## Data provided
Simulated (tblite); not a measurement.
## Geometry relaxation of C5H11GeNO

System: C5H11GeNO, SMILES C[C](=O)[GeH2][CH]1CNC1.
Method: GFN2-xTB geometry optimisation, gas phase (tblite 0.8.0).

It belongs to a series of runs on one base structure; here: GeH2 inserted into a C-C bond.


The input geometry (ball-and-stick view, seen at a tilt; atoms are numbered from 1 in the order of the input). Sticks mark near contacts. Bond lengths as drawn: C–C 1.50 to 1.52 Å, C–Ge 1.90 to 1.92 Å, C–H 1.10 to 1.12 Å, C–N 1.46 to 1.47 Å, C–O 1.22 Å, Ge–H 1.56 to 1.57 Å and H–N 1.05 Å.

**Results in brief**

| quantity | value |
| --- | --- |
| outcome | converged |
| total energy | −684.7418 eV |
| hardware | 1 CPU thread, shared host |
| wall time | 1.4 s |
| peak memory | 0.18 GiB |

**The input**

## Work instruction
Your response should hold the lines from the first line of the entries above through the line with "memory | 0.18 GiB |", each retyped exactly, and nothing else.

## Task response
Simulated (tblite); not a measurement.
## Geometry relaxation of C5H11GeNO

System: C5H11GeNO, SMILES C[C](=O)[GeH2][CH]1CNC1.
Method: GFN2-xTB geometry optimisation, gas phase (tblite 0.8.0).

It belongs to a series of runs on one base structure; here: GeH2 inserted into a C-C bond.


The input geometry (ball-and-stick view, seen at a tilt; atoms are numbered from 1 in the order of the input). Sticks mark near contacts. Bond lengths as drawn: C–C 1.50 to 1.52 Å, C–Ge 1.90 to 1.92 Å, C–H 1.10 to 1.12 Å, C–N 1.46 to 1.47 Å, C–O 1.22 Å, Ge–H 1.56 to 1.57 Å and H–N 1.05 Å.

**Results in brief**

| quantity | value |
| --- | --- |
| outcome | converged |
| total energy | −684.7418 eV |
| hardware | 1 CPU thread, shared host |
| wall time | 1.4 s |
| peak memory | 0.18 GiB |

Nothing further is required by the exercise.